[[ ENTRIES SHOWN open ]]

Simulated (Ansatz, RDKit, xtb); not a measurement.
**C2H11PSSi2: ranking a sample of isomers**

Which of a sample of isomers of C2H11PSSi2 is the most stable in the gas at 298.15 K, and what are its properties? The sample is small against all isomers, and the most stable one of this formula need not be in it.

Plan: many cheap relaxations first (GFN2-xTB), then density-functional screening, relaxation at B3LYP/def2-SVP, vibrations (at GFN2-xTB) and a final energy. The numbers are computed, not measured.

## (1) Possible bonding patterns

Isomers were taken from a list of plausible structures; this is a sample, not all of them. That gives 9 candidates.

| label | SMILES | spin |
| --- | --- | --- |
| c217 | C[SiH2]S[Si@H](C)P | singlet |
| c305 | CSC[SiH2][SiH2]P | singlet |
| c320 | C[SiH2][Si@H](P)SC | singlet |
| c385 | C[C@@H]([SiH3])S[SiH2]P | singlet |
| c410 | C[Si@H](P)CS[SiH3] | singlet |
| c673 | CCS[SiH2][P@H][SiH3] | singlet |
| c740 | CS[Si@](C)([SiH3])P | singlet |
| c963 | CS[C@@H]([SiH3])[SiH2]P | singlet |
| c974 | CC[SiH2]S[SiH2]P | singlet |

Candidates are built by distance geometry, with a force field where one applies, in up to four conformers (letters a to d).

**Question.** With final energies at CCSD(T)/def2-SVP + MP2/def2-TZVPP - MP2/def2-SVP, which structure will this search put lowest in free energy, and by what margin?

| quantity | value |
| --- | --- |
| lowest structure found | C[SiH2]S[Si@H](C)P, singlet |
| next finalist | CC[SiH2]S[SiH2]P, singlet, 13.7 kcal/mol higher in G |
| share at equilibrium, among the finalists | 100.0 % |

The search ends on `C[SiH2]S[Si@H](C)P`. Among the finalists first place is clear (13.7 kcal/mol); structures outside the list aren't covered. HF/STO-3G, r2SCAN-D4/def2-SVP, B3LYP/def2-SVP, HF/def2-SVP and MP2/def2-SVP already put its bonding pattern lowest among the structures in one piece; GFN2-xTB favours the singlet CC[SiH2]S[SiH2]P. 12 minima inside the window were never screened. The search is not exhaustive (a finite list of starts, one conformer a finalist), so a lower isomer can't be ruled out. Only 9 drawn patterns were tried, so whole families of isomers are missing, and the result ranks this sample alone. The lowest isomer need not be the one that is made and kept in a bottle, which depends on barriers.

[[ ENTRIES SHOWN closed ]]

## WORK REQUEST
Starting with the first line of the listing, output each line exactly until you have included the one containing "Which of a sample".

## RESPONSE BOX
Simulated (Ansatz, RDKit, xtb); not a measurement.
**C2H11PSSi2: ranking a sample of isomers**

Which of a sample of isomers of C2H11PSSi2 is the most stable in the gas at 298.15 K, and what are its properties? The sample is small against all isomers, and the most stable one of this formula need not be in it.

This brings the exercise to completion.